WORK ITEM: Faithfully repeat all of the records, as they are written below.

Start of RECORD SET
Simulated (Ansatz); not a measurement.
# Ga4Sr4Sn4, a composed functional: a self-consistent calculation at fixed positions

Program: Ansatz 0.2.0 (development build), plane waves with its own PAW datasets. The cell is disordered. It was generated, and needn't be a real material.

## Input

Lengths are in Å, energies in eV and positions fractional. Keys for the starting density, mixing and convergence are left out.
End of RECORD SET

RESPONSE AREA:
Simulated (Ansatz); not a measurement.
# Ga4Sr4Sn4, a composed functional: a self-consistent calculation at fixed positions

Program: Ansatz 0.2.0 (development build), plane waves with its own PAW datasets. The cell is disordered. It was generated, and needn't be a real material.

## Input

Lengths are in Å, energies in eV and positions fractional. Keys for the starting density, mixing and convergence are left out.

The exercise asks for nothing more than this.